== Dataset ==
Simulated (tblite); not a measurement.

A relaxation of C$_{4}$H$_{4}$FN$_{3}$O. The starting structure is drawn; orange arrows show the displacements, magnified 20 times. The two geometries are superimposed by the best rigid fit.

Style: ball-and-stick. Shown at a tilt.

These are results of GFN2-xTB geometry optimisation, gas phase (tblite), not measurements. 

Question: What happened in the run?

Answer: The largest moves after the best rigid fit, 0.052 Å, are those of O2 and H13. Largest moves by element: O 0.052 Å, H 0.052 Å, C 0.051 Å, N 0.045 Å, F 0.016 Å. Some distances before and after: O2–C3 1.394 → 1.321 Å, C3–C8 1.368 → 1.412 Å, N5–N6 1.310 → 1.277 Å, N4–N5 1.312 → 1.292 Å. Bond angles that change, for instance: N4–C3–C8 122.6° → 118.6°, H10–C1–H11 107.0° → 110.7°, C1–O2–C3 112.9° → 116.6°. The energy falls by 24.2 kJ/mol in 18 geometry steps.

== Work request ==
From the first line of the entries above to the line with "These are results", please return every line exactly, keeping both ends.

== Exercise response ==
Simulated (tblite); not a measurement.

A relaxation of C$_{4}$H$_{4}$FN$_{3}$O. The starting structure is drawn; orange arrows show the displacements, magnified 20 times. The two geometries are superimposed by the best rigid fit.

Style: ball-and-stick. Shown at a tilt.

These are results of GFN2-xTB geometry optimisation, gas phase (tblite), not measurements. 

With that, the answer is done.